ASSIGNMENT:
Repeat each line of the material exactly.

Start of DATA
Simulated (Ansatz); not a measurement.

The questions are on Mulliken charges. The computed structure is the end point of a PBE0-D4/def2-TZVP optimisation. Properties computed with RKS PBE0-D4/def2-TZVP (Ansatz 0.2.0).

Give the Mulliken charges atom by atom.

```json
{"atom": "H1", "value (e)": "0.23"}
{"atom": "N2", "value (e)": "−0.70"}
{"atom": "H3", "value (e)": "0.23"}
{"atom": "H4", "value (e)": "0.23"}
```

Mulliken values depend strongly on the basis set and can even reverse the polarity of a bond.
End of DATA

WRITTEN SOLUTION:
Simulated (Ansatz); not a measurement.

The questions are on Mulliken charges. The computed structure is the end point of a PBE0-D4/def2-TZVP optimisation. Properties computed with RKS PBE0-D4/def2-TZVP (Ansatz 0.2.0).

Give the Mulliken charges atom by atom.

```json
{"atom": "H1", "value (e)": "0.23"}
{"atom": "N2", "value (e)": "−0.70"}
{"atom": "H3", "value (e)": "0.23"}
{"atom": "H4", "value (e)": "0.23"}
```

Mulliken values depend strongly on the basis set and can even reverse the polarity of a bond.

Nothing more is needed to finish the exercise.